◇ ◇ ◇ ◇ ◇ ◇ ◇

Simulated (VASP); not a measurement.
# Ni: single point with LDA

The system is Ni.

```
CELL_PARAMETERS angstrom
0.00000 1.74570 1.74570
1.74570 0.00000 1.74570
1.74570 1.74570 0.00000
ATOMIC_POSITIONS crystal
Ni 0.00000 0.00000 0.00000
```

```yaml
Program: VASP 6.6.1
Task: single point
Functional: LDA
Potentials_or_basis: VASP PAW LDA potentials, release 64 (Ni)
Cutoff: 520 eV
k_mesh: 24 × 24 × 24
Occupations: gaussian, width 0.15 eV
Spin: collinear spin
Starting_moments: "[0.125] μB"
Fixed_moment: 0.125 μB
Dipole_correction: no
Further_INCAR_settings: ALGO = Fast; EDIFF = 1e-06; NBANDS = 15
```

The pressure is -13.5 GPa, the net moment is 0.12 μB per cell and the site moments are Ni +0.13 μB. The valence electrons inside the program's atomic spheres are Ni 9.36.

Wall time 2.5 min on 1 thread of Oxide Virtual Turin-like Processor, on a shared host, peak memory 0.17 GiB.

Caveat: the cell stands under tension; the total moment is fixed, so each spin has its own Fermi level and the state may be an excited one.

◇ ◇ ◇ ◇ ◇ ◇ ◇

**WORK INSTRUCTION**.
Where the line holding "# Ni: single point with LDA" appears in the listing above, start reproducing exactly, and end with the line holding "Wall time 2.5".

**EXERCISE OUTPUT**.
# Ni: single point with LDA

The system is Ni.

```
CELL_PARAMETERS angstrom
0.00000 1.74570 1.74570
1.74570 0.00000 1.74570
1.74570 1.74570 0.00000
ATOMIC_POSITIONS crystal
Ni 0.00000 0.00000 0.00000
```

```yaml
Program: VASP 6.6.1
Task: single point
Functional: LDA
Potentials_or_basis: VASP PAW LDA potentials, release 64 (Ni)
Cutoff: 520 eV
k_mesh: 24 × 24 × 24
Occupations: gaussian, width 0.15 eV
Spin: collinear spin
Starting_moments: "[0.125] μB"
Fixed_moment: 0.125 μB
Dipole_correction: no
Further_INCAR_settings: ALGO = Fast; EDIFF = 1e-06; NBANDS = 15
```

The pressure is -13.5 GPa, the net moment is 0.12 μB per cell and the site moments are Ni +0.13 μB. The valence electrons inside the program's atomic spheres are Ni 9.36.

Wall time 2.5 min on 1 thread of Oxide Virtual Turin-like Processor, on a shared host, peak memory 0.17 GiB.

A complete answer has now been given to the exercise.